ACTION ITEM:
An exact transcription of the lines below, from the first through the one containing "Shape and atoms are relaxed at each volume.", is the only output wanted.

DATA FOR REVIEW below:

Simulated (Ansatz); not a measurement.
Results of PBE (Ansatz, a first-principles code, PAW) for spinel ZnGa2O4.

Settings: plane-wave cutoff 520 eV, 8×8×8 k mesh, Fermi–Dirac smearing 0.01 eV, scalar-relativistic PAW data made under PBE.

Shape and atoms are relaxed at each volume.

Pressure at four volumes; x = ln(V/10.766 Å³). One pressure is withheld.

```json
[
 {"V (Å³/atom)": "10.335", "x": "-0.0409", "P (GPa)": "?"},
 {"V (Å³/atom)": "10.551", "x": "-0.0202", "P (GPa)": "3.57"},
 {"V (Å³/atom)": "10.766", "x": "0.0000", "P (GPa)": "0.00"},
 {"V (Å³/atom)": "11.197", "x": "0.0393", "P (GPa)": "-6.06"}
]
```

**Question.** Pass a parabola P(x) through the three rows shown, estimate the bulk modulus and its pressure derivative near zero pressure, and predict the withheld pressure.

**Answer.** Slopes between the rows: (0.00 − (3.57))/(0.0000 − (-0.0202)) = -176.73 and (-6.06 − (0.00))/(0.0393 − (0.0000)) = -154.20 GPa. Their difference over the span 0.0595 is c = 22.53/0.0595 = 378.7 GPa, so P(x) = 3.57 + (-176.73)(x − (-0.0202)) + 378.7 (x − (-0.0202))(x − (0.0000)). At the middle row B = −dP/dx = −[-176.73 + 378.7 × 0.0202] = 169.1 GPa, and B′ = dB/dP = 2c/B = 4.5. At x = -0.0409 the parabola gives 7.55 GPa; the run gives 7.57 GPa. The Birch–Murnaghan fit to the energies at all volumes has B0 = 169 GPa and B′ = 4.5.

End of DATA FOR REVIEW.

ANSWER SECTION:
Simulated (Ansatz); not a measurement.
Results of PBE (Ansatz, a first-principles code, PAW) for spinel ZnGa2O4.

Settings: plane-wave cutoff 520 eV, 8×8×8 k mesh, Fermi–Dirac smearing 0.01 eV, scalar-relativistic PAW data made under PBE.

Shape and atoms are relaxed at each volume.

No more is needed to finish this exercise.